**Extracted information:**
........

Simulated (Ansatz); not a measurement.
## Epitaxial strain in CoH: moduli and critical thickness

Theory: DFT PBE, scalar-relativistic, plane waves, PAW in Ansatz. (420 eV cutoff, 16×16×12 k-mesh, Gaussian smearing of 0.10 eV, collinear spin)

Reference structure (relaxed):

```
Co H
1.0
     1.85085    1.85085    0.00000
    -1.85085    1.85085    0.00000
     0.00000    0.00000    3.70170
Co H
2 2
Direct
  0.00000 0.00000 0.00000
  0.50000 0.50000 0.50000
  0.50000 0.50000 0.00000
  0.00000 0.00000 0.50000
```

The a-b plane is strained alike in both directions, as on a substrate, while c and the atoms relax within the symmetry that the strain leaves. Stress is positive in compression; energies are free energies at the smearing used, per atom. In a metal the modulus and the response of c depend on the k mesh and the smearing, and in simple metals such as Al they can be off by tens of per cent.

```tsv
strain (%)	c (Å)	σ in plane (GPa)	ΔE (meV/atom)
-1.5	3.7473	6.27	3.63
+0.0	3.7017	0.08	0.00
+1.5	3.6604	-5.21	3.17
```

........

Retype all of the entries precisely as they are.

Simulated (Ansatz); not a measurement.
## Epitaxial strain in CoH: moduli and critical thickness

Theory: DFT PBE, scalar-relativistic, plane waves, PAW in Ansatz. (420 eV cutoff, 16×16×12 k-mesh, Gaussian smearing of 0.10 eV, collinear spin)

Reference structure (relaxed):

```
Co H
1.0
     1.85085    1.85085    0.00000
    -1.85085    1.85085    0.00000
     0.00000    0.00000    3.70170
Co H
2 2
Direct
  0.00000 0.00000 0.00000
  0.50000 0.50000 0.50000
  0.50000 0.50000 0.00000
  0.00000 0.00000 0.50000
```

The a-b plane is strained alike in both directions, as on a substrate, while c and the atoms relax within the symmetry that the strain leaves. Stress is positive in compression; energies are free energies at the smearing used, per atom. In a metal the modulus and the response of c depend on the k mesh and the smearing, and in simple metals such as Al they can be off by tens of per cent.

```tsv
strain (%)	c (Å)	σ in plane (GPa)	ΔE (meV/atom)
-1.5	3.7473	6.27	3.63
+0.0	3.7017	0.08	0.00
+1.5	3.6604	-5.21	3.17
```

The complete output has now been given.